REQUIREMENT: Please restate, word for word, the lines below that begin at the one with "Phonopy on the" and end at the one with "The partial phonon density of states has". Leave out all other lines.

────────

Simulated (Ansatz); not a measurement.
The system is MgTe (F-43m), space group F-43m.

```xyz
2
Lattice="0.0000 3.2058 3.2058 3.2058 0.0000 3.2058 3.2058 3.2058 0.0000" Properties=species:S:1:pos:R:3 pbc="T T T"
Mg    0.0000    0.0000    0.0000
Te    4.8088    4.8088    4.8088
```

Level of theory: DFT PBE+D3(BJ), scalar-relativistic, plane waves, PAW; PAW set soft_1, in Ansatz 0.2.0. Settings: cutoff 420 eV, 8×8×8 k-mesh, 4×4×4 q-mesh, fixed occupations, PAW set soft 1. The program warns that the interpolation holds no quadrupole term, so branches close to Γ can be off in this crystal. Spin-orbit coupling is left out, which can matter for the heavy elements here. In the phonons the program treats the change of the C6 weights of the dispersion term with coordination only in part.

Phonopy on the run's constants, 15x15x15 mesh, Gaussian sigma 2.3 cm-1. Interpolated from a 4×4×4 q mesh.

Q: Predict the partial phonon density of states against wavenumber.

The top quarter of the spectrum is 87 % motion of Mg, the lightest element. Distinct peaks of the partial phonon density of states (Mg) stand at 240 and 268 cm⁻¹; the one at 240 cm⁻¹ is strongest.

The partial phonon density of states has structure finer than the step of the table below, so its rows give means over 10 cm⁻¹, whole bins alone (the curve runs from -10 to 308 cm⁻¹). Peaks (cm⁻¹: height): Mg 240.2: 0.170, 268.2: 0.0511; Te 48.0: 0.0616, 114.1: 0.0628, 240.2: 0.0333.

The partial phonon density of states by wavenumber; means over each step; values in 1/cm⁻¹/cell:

────────

PROBLEM SOLUTION:
Phonopy on the run's constants, 15x15x15 mesh, Gaussian sigma 2.3 cm-1. Interpolated from a 4×4×4 q mesh.

Q: Predict the partial phonon density of states against wavenumber.

The top quarter of the spectrum is 87 % motion of Mg, the lightest element. Distinct peaks of the partial phonon density of states (Mg) stand at 240 and 268 cm⁻¹; the one at 240 cm⁻¹ is strongest.

The partial phonon density of states has structure finer than the step of the table below, so its rows give means over 10 cm⁻¹, whole bins alone (the curve runs from -10 to 308 cm⁻¹). Peaks (cm⁻¹: height): Mg 240.2: 0.170, 268.2: 0.0511; Te 48.0: 0.0616, 114.1: 0.0628, 240.2: 0.0333.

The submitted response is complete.